> **Activity**: From the first line through the line containing "Estimate the wall time of this run.", transcribe the records exactly and include no other lines.

+---+

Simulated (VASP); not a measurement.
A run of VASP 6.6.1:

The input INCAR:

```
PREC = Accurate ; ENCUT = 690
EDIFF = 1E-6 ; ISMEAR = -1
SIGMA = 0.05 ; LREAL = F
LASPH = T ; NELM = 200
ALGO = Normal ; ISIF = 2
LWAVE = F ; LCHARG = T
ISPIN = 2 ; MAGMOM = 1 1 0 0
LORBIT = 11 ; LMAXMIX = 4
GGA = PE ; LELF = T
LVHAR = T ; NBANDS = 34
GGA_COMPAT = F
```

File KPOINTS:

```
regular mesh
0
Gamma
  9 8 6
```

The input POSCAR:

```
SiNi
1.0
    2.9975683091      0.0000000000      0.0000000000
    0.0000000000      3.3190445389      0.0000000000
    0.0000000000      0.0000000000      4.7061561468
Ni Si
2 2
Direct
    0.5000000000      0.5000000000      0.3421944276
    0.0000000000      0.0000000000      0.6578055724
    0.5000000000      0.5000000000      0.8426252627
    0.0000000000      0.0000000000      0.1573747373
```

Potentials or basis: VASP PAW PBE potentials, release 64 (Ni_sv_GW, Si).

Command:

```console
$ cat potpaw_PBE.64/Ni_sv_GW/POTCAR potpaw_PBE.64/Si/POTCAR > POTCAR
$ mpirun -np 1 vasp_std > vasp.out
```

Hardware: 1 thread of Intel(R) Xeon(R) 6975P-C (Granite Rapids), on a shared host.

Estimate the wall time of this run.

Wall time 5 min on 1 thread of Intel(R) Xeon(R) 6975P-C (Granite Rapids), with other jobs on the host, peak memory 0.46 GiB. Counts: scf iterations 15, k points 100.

+---+

> **Exercise result**:
Simulated (VASP); not a measurement.
A run of VASP 6.6.1:

The input INCAR:

```
PREC = Accurate ; ENCUT = 690
EDIFF = 1E-6 ; ISMEAR = -1
SIGMA = 0.05 ; LREAL = F
LASPH = T ; NELM = 200
ALGO = Normal ; ISIF = 2
LWAVE = F ; LCHARG = T
ISPIN = 2 ; MAGMOM = 1 1 0 0
LORBIT = 11 ; LMAXMIX = 4
GGA = PE ; LELF = T
LVHAR = T ; NBANDS = 34
GGA_COMPAT = F
```

File KPOINTS:

```
regular mesh
0
Gamma
  9 8 6
```

The input POSCAR:

```
SiNi
1.0
    2.9975683091      0.0000000000      0.0000000000
    0.0000000000      3.3190445389      0.0000000000
    0.0000000000      0.0000000000      4.7061561468
Ni Si
2 2
Direct
    0.5000000000      0.5000000000      0.3421944276
    0.0000000000      0.0000000000      0.6578055724
    0.5000000000      0.5000000000      0.8426252627
    0.0000000000      0.0000000000      0.1573747373
```

Potentials or basis: VASP PAW PBE potentials, release 64 (Ni_sv_GW, Si).

Command:

```console
$ cat potpaw_PBE.64/Ni_sv_GW/POTCAR potpaw_PBE.64/Si/POTCAR > POTCAR
$ mpirun -np 1 vasp_std > vasp.out
```

Hardware: 1 thread of Intel(R) Xeon(R) 6975P-C (Granite Rapids), on a shared host.

Estimate the wall time of this run.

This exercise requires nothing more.